-- GIVEN ENTRIES follows --

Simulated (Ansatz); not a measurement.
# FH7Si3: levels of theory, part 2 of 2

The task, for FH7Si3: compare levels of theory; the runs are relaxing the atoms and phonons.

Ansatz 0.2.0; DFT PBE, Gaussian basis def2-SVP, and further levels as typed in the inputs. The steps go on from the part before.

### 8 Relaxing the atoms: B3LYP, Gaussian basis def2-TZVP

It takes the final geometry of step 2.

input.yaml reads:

-- GIVEN ENTRIES concluded --

*TASK ITEM*. Exactly as written, repeat the lines from the start of the listing through the line containing "Ansatz 0.2.0; DFT", both included.

*EXERCISE RESPONSE*.
Simulated (Ansatz); not a measurement.
# FH7Si3: levels of theory, part 2 of 2

The task, for FH7Si3: compare levels of theory; the runs are relaxing the atoms and phonons.

Ansatz 0.2.0; DFT PBE, Gaussian basis def2-SVP, and further levels as typed in the inputs. The steps go on from the part before.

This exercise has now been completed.